#### [ASSIGNMENT]
Copy the records exactly, every one of them.

Start of PROVIDED INFORMATION
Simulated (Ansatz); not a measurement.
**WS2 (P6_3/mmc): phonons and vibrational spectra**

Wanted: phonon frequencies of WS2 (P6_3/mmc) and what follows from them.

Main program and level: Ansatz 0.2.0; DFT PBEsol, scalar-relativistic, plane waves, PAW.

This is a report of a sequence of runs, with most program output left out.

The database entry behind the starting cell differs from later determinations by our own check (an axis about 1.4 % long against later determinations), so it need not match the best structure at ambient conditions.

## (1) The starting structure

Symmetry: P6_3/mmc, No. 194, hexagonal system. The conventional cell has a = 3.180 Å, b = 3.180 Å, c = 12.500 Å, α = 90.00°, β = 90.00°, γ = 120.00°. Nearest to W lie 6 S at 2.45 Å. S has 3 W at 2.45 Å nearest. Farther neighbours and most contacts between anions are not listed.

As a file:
End of PROVIDED INFORMATION

#### [TASK ANSWER]
Simulated (Ansatz); not a measurement.
**WS2 (P6_3/mmc): phonons and vibrational spectra**

Wanted: phonon frequencies of WS2 (P6_3/mmc) and what follows from them.

Main program and level: Ansatz 0.2.0; DFT PBEsol, scalar-relativistic, plane waves, PAW.

This is a report of a sequence of runs, with most program output left out.

The database entry behind the starting cell differs from later determinations by our own check (an axis about 1.4 % long against later determinations), so it need not match the best structure at ambient conditions.

## (1) The starting structure

Symmetry: P6_3/mmc, No. 194, hexagonal system. The conventional cell has a = 3.180 Å, b = 3.180 Å, c = 12.500 Å, α = 90.00°, β = 90.00°, γ = 120.00°. Nearest to W lie 6 S at 2.45 Å. S has 3 W at 2.45 Å nearest. Farther neighbours and most contacts between anions are not listed.

As a file:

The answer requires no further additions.